▼

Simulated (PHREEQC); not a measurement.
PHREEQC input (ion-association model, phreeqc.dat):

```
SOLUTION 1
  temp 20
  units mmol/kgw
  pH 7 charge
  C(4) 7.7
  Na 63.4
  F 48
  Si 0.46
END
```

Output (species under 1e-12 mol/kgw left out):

▲

Requirement: Please print the material again in full, exactly as it is.

Result:
Simulated (PHREEQC); not a measurement.
PHREEQC input (ion-association model, phreeqc.dat):

```
SOLUTION 1
  temp 20
  units mmol/kgw
  pH 7 charge
  C(4) 7.7
  Na 63.4
  F 48
  Si 0.46
END
```

Output (species under 1e-12 mol/kgw left out):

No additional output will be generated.